• [Task item] Below are several entries. Transcribe exactly those lines that fall from the one with "### KPOINTS" through the one with "POTCAR, in this", end lines included.

• [Records provided]

----------------------------------------

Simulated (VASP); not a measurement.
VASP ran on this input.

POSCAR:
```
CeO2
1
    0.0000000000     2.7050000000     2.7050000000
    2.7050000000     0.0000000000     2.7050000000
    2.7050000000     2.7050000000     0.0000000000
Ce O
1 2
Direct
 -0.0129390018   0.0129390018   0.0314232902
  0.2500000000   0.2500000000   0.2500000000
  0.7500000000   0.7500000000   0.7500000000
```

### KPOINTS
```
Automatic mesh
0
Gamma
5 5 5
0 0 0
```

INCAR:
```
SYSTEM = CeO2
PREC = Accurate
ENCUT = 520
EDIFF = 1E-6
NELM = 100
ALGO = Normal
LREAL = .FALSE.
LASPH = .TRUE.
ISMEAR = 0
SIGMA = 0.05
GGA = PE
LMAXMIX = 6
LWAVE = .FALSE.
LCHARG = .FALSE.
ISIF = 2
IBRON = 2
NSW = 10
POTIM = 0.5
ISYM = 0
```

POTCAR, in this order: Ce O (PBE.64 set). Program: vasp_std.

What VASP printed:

----------------------------------------

• [Exercise result]
### KPOINTS
```
Automatic mesh
0
Gamma
5 5 5
0 0 0
```

INCAR:
```
SYSTEM = CeO2
PREC = Accurate
ENCUT = 520
EDIFF = 1E-6
NELM = 100
ALGO = Normal
LREAL = .FALSE.
LASPH = .TRUE.
ISMEAR = 0
SIGMA = 0.05
GGA = PE
LMAXMIX = 6
LWAVE = .FALSE.
LCHARG = .FALSE.
ISIF = 2
IBRON = 2
NSW = 10
POTIM = 0.5
ISYM = 0
```

POTCAR, in this order: Ce O (PBE.64 set). Program: vasp_std.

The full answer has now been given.